Data supplied:
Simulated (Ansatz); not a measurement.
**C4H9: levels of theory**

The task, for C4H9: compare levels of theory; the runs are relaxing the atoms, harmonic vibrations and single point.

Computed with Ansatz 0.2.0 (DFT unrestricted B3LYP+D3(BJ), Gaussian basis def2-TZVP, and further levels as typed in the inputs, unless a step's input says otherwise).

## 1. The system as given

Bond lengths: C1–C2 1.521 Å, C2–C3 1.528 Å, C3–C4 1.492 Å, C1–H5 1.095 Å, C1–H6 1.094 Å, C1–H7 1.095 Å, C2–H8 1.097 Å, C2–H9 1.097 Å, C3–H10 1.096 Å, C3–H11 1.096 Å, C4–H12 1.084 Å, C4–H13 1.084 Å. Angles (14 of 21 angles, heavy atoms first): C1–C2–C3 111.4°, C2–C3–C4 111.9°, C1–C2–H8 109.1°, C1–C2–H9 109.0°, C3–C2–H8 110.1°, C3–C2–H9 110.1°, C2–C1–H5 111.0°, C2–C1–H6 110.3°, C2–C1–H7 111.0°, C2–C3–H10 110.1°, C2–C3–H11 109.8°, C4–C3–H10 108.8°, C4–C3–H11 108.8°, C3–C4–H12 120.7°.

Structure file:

Requirement:
What you return must be an exact retyping of the lines above starting at the line with "levels of theory**" and ending at the line with "Bond lengths: C1–C2", and nothing besides.

Task result:
**C4H9: levels of theory**

The task, for C4H9: compare levels of theory; the runs are relaxing the atoms, harmonic vibrations and single point.

Computed with Ansatz 0.2.0 (DFT unrestricted B3LYP+D3(BJ), Gaussian basis def2-TZVP, and further levels as typed in the inputs, unless a step's input says otherwise).

## 1. The system as given

Bond lengths: C1–C2 1.521 Å, C2–C3 1.528 Å, C3–C4 1.492 Å, C1–H5 1.095 Å, C1–H6 1.094 Å, C1–H7 1.095 Å, C2–H8 1.097 Å, C2–H9 1.097 Å, C3–H10 1.096 Å, C3–H11 1.096 Å, C4–H12 1.084 Å, C4–H13 1.084 Å. Angles (14 of 21 angles, heavy atoms first): C1–C2–C3 111.4°, C2–C3–C4 111.9°, C1–C2–H8 109.1°, C1–C2–H9 109.0°, C3–C2–H8 110.1°, C3–C2–H9 110.1°, C2–C1–H5 111.0°, C2–C1–H6 110.3°, C2–C1–H7 111.0°, C2–C3–H10 110.1°, C2–C3–H11 109.8°, C4–C3–H10 108.8°, C4–C3–H11 108.8°, C3–C4–H12 120.7°.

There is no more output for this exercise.